## EXERCISE
For this exercise, set down all the records exactly as given.

[[ STORED DATA, beginning ]]

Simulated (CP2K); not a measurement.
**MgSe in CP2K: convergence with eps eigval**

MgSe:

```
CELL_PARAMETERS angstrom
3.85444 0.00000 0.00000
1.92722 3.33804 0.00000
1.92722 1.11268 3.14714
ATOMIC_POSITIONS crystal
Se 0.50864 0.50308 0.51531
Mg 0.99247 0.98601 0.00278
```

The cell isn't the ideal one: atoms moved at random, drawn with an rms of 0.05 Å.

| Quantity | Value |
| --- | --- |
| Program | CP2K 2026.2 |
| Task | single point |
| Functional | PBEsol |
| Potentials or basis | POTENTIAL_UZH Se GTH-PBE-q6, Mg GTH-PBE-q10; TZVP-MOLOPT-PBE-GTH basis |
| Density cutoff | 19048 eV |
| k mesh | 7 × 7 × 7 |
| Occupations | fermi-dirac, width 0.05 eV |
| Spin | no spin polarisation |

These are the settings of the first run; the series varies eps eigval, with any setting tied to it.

[[ STORED DATA, end ]]

## RESPONSE AREA
Simulated (CP2K); not a measurement.
**MgSe in CP2K: convergence with eps eigval**

MgSe:

```
CELL_PARAMETERS angstrom
3.85444 0.00000 0.00000
1.92722 3.33804 0.00000
1.92722 1.11268 3.14714
ATOMIC_POSITIONS crystal
Se 0.50864 0.50308 0.51531
Mg 0.99247 0.98601 0.00278
```

The cell isn't the ideal one: atoms moved at random, drawn with an rms of 0.05 Å.

| Quantity | Value |
| --- | --- |
| Program | CP2K 2026.2 |
| Task | single point |
| Functional | PBEsol |
| Potentials or basis | POTENTIAL_UZH Se GTH-PBE-q6, Mg GTH-PBE-q10; TZVP-MOLOPT-PBE-GTH basis |
| Density cutoff | 19048 eV |
| k mesh | 7 × 7 × 7 |
| Occupations | fermi-dirac, width 0.05 eV |
| Spin | no spin polarisation |

These are the settings of the first run; the series varies eps eigval, with any setting tied to it.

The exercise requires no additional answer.